Requirement -
Would you transcribe all of the data exactly, down to the last character?

[[ Given information, beginning ]]
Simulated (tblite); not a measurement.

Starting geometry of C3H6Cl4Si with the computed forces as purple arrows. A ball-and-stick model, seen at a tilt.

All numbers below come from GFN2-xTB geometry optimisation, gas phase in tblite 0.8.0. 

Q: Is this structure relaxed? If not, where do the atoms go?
[[ Given information, end ]]

Expected answer -
Simulated (tblite); not a measurement.

Starting geometry of C3H6Cl4Si with the computed forces as purple arrows. A ball-and-stick model, seen at a tilt.

All numbers below come from GFN2-xTB geometry optimisation, gas phase in tblite 0.8.0. 

Q: Is this structure relaxed? If not, where do the atoms go?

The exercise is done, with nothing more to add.